Copy the data as given. No line may be skipped.

((

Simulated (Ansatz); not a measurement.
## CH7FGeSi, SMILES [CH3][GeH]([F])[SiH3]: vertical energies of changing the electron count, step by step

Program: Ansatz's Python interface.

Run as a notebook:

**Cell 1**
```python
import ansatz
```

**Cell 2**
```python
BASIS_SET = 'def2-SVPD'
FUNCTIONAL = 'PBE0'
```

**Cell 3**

))

■ **TASK RESULT**
Simulated (Ansatz); not a measurement.
## CH7FGeSi, SMILES [CH3][GeH]([F])[SiH3]: vertical energies of changing the electron count, step by step

Program: Ansatz's Python interface.

Run as a notebook:

**Cell 1**
```python
import ansatz
```

**Cell 2**
```python
BASIS_SET = 'def2-SVPD'
FUNCTIONAL = 'PBE0'
```

**Cell 3**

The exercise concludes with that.